### DATASET EXTRACT
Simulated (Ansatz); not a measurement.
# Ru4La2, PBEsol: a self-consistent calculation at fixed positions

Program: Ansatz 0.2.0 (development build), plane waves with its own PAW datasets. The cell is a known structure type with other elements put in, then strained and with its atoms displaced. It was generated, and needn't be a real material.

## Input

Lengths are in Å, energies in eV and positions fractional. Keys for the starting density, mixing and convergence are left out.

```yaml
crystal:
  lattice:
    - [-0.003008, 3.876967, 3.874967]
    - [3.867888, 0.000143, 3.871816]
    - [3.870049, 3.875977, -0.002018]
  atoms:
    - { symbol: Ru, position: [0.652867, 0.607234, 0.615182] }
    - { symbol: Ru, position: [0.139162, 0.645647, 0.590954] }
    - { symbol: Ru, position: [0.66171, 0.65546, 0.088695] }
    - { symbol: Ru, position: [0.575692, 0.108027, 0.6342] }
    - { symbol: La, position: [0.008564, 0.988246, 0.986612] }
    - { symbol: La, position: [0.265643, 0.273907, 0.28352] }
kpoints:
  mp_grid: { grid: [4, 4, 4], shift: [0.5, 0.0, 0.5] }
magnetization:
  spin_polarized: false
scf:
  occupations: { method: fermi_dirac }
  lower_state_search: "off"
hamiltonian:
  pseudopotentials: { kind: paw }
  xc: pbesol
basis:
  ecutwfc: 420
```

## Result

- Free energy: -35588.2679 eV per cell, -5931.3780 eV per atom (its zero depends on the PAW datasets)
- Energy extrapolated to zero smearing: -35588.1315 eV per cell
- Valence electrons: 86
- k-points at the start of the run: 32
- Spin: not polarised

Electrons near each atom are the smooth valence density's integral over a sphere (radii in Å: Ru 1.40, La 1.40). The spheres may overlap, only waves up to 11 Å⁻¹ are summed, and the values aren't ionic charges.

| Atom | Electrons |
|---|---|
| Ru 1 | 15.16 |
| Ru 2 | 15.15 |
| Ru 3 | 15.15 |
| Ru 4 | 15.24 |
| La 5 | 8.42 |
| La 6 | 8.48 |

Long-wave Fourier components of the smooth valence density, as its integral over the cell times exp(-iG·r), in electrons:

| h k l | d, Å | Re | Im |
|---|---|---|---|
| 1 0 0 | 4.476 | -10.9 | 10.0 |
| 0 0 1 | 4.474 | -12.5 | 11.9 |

### ACTIVITY
Up to and including the line with "La 6 | 8.48 |", print every line of the material above, starting from its first line, exactly.

### TASK SOLUTION
Simulated (Ansatz); not a measurement.
# Ru4La2, PBEsol: a self-consistent calculation at fixed positions

Program: Ansatz 0.2.0 (development build), plane waves with its own PAW datasets. The cell is a known structure type with other elements put in, then strained and with its atoms displaced. It was generated, and needn't be a real material.

## Input

Lengths are in Å, energies in eV and positions fractional. Keys for the starting density, mixing and convergence are left out.

```yaml
crystal:
  lattice:
    - [-0.003008, 3.876967, 3.874967]
    - [3.867888, 0.000143, 3.871816]
    - [3.870049, 3.875977, -0.002018]
  atoms:
    - { symbol: Ru, position: [0.652867, 0.607234, 0.615182] }
    - { symbol: Ru, position: [0.139162, 0.645647, 0.590954] }
    - { symbol: Ru, position: [0.66171, 0.65546, 0.088695] }
    - { symbol: Ru, position: [0.575692, 0.108027, 0.6342] }
    - { symbol: La, position: [0.008564, 0.988246, 0.986612] }
    - { symbol: La, position: [0.265643, 0.273907, 0.28352] }
kpoints:
  mp_grid: { grid: [4, 4, 4], shift: [0.5, 0.0, 0.5] }
magnetization:
  spin_polarized: false
scf:
  occupations: { method: fermi_dirac }
  lower_state_search: "off"
hamiltonian:
  pseudopotentials: { kind: paw }
  xc: pbesol
basis:
  ecutwfc: 420
```

## Result

- Free energy: -35588.2679 eV per cell, -5931.3780 eV per atom (its zero depends on the PAW datasets)
- Energy extrapolated to zero smearing: -35588.1315 eV per cell
- Valence electrons: 86
- k-points at the start of the run: 32
- Spin: not polarised

Electrons near each atom are the smooth valence density's integral over a sphere (radii in Å: Ru 1.40, La 1.40). The spheres may overlap, only waves up to 11 Å⁻¹ are summed, and the values aren't ionic charges.

| Atom | Electrons |
|---|---|
| Ru 1 | 15.16 |
| Ru 2 | 15.15 |
| Ru 3 | 15.15 |
| Ru 4 | 15.24 |
| La 5 | 8.42 |
| La 6 | 8.48 |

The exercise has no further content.